-------- Recorded data --------

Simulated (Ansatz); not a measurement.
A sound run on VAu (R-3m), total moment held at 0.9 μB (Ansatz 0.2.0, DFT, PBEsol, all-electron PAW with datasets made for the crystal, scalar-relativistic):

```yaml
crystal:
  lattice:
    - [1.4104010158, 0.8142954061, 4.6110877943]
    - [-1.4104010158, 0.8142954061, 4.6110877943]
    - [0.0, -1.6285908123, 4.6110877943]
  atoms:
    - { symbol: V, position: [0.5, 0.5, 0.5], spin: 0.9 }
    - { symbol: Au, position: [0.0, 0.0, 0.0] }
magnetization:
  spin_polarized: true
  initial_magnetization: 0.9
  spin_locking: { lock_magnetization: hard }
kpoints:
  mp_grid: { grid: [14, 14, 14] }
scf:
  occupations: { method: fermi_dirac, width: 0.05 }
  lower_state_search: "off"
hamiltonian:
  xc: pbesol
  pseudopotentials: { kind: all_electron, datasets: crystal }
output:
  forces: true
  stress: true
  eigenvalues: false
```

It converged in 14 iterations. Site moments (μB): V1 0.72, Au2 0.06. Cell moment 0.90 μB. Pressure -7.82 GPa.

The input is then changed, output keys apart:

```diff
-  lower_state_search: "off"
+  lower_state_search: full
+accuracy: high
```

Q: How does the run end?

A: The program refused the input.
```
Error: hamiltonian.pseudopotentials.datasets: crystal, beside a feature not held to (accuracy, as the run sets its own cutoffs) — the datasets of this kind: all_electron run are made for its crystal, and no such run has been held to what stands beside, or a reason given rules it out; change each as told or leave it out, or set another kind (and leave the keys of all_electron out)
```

--------

Work request:
Look at the material above and copy, word for word, its lines from the first through the one containing "It converged in".

Expected answer:
Simulated (Ansatz); not a measurement.
A sound run on VAu (R-3m), total moment held at 0.9 μB (Ansatz 0.2.0, DFT, PBEsol, all-electron PAW with datasets made for the crystal, scalar-relativistic):

```yaml
crystal:
  lattice:
    - [1.4104010158, 0.8142954061, 4.6110877943]
    - [-1.4104010158, 0.8142954061, 4.6110877943]
    - [0.0, -1.6285908123, 4.6110877943]
  atoms:
    - { symbol: V, position: [0.5, 0.5, 0.5], spin: 0.9 }
    - { symbol: Au, position: [0.0, 0.0, 0.0] }
magnetization:
  spin_polarized: true
  initial_magnetization: 0.9
  spin_locking: { lock_magnetization: hard }
kpoints:
  mp_grid: { grid: [14, 14, 14] }
scf:
  occupations: { method: fermi_dirac, width: 0.05 }
  lower_state_search: "off"
hamiltonian:
  xc: pbesol
  pseudopotentials: { kind: all_electron, datasets: crystal }
output:
  forces: true
  stress: true
  eigenvalues: false
```

It converged in 14 iterations. Site moments (μB): V1 0.72, Au2 0.06. Cell moment 0.90 μB. Pressure -7.82 GPa.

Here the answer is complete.